Exercise: From the top of the entries below through the line containing "Computed with PBE, norm-conserving", return every line exactly as written, please, and stop there.

Excerpted data:
================================

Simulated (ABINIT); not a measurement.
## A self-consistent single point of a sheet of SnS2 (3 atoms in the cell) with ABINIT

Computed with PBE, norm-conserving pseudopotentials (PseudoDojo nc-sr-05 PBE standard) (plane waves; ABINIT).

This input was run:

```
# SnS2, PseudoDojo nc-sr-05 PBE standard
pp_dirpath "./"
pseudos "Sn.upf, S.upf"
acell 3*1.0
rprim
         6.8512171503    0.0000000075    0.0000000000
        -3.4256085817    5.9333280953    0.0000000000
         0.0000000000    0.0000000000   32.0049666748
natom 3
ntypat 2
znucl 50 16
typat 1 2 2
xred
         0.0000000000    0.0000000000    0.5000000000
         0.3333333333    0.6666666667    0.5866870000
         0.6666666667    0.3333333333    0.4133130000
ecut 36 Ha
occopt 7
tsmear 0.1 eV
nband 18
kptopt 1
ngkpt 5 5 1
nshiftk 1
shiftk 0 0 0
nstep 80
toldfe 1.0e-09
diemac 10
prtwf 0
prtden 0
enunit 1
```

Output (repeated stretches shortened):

================================

Response:
Simulated (ABINIT); not a measurement.
## A self-consistent single point of a sheet of SnS2 (3 atoms in the cell) with ABINIT

Computed with PBE, norm-conserving pseudopotentials (PseudoDojo nc-sr-05 PBE standard) (plane waves; ABINIT).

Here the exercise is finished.